### Entries shown:

──────────────────────────────

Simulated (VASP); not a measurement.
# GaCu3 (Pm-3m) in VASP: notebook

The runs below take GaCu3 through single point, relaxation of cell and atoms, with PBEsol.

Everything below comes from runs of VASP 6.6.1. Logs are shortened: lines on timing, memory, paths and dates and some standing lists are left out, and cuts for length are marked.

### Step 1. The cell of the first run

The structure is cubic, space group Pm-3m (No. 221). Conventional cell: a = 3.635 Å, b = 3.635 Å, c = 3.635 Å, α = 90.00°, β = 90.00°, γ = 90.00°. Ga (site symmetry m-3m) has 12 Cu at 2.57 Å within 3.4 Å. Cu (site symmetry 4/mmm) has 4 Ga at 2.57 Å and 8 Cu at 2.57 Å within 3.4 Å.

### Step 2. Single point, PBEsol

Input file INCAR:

──────────────────────────────

### Work task:
Write out the data a second time, exactly the same.

### Your solution:
Simulated (VASP); not a measurement.
# GaCu3 (Pm-3m) in VASP: notebook

The runs below take GaCu3 through single point, relaxation of cell and atoms, with PBEsol.

Everything below comes from runs of VASP 6.6.1. Logs are shortened: lines on timing, memory, paths and dates and some standing lists are left out, and cuts for length are marked.

### Step 1. The cell of the first run

The structure is cubic, space group Pm-3m (No. 221). Conventional cell: a = 3.635 Å, b = 3.635 Å, c = 3.635 Å, α = 90.00°, β = 90.00°, γ = 90.00°. Ga (site symmetry m-3m) has 12 Cu at 2.57 Å within 3.4 Å. Cu (site symmetry 4/mmm) has 4 Ga at 2.57 Å and 8 Cu at 2.57 Å within 3.4 Å.

### Step 2. Single point, PBEsol

Input file INCAR:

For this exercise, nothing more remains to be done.